* **WORK TASK**
Emit an exact copy of the lines running from the start of the records to the line containing "Sr2TlO2 (I4/mmm, 5", both included.

* **EXERCISE DATA**
..............................
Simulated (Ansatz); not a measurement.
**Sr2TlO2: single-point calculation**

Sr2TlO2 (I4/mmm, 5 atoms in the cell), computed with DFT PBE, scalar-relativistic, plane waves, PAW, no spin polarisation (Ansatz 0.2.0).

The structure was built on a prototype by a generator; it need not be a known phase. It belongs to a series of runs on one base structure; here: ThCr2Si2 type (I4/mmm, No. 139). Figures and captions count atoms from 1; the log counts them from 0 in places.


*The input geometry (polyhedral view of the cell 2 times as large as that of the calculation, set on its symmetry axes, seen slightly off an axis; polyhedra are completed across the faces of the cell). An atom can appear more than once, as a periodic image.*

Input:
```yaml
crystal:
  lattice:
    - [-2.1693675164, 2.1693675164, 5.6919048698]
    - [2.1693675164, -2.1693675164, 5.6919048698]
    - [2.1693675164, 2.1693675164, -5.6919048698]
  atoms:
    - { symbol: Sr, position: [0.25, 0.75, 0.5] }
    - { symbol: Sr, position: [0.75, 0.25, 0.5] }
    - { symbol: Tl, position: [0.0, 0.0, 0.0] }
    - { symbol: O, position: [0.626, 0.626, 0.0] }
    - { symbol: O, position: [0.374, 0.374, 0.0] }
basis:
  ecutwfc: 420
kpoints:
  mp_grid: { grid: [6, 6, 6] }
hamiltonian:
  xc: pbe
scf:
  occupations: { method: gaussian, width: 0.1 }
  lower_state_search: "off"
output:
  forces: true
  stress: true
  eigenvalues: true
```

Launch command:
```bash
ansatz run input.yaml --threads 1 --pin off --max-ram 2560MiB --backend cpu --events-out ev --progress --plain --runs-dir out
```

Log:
..............................

* **YOUR SOLUTION**
Simulated (Ansatz); not a measurement.
**Sr2TlO2: single-point calculation**

Sr2TlO2 (I4/mmm, 5 atoms in the cell), computed with DFT PBE, scalar-relativistic, plane waves, PAW, no spin polarisation (Ansatz 0.2.0).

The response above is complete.